* _Activity_:
Even the shortest line counts, so transcribe all the data exactly.

* _Data records_:
-.-.-

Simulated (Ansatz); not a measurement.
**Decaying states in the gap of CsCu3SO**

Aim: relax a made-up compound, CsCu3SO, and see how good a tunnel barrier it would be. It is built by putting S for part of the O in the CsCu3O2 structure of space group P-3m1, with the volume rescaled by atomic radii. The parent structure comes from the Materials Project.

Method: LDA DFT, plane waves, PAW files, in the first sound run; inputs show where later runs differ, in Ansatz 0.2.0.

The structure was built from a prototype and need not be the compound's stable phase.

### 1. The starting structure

-.-.-

* _Worked solution_:
Simulated (Ansatz); not a measurement.
**Decaying states in the gap of CsCu3SO**

Aim: relax a made-up compound, CsCu3SO, and see how good a tunnel barrier it would be. It is built by putting S for part of the O in the CsCu3O2 structure of space group P-3m1, with the volume rescaled by atomic radii. The parent structure comes from the Materials Project.

Method: LDA DFT, plane waves, PAW files, in the first sound run; inputs show where later runs differ, in Ansatz 0.2.0.

The structure was built from a prototype and need not be the compound's stable phase.

### 1. The starting structure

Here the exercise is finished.